▶ **Extracted data**
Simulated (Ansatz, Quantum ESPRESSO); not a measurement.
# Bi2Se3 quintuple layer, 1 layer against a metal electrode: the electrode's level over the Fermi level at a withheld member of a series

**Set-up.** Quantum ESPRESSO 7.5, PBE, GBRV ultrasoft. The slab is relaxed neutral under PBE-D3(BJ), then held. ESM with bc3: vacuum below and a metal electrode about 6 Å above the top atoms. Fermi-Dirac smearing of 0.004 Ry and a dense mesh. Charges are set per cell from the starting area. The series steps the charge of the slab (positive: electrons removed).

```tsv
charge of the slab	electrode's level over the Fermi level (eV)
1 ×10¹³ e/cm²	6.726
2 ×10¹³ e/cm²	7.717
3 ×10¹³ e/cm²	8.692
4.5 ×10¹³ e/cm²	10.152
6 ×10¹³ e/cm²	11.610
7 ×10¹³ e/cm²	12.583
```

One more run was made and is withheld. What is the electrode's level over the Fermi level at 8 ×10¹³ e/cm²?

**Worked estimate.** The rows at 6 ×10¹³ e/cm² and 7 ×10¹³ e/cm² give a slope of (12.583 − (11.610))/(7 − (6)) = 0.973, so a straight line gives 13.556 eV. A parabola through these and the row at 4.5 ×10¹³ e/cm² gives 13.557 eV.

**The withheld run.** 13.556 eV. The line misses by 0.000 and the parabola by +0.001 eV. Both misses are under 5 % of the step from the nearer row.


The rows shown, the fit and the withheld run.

▶ **Task item**
Repeat each record exactly. Omit nothing.

▶ **Reply**
Simulated (Ansatz, Quantum ESPRESSO); not a measurement.
# Bi2Se3 quintuple layer, 1 layer against a metal electrode: the electrode's level over the Fermi level at a withheld member of a series

**Set-up.** Quantum ESPRESSO 7.5, PBE, GBRV ultrasoft. The slab is relaxed neutral under PBE-D3(BJ), then held. ESM with bc3: vacuum below and a metal electrode about 6 Å above the top atoms. Fermi-Dirac smearing of 0.004 Ry and a dense mesh. Charges are set per cell from the starting area. The series steps the charge of the slab (positive: electrons removed).

```tsv
charge of the slab	electrode's level over the Fermi level (eV)
1 ×10¹³ e/cm²	6.726
2 ×10¹³ e/cm²	7.717
3 ×10¹³ e/cm²	8.692
4.5 ×10¹³ e/cm²	10.152
6 ×10¹³ e/cm²	11.610
7 ×10¹³ e/cm²	12.583
```

One more run was made and is withheld. What is the electrode's level over the Fermi level at 8 ×10¹³ e/cm²?

**Worked estimate.** The rows at 6 ×10¹³ e/cm² and 7 ×10¹³ e/cm² give a slope of (12.583 − (11.610))/(7 − (6)) = 0.973, so a straight line gives 13.556 eV. A parabola through these and the row at 4.5 ×10¹³ e/cm² gives 13.557 eV.

**The withheld run.** 13.556 eV. The line misses by 0.000 and the parabola by +0.001 eV. Both misses are under 5 % of the step from the nearer row.


The rows shown, the fit and the withheld run.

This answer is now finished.